########
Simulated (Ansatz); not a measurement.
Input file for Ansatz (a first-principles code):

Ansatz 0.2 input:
########

**ASSIGNED TASK:** Without altering a single word, set down all the entries again.

**TASK OUTPUT:**
Simulated (Ansatz); not a measurement.
Input file for Ansatz (a first-principles code):

Ansatz 0.2 input:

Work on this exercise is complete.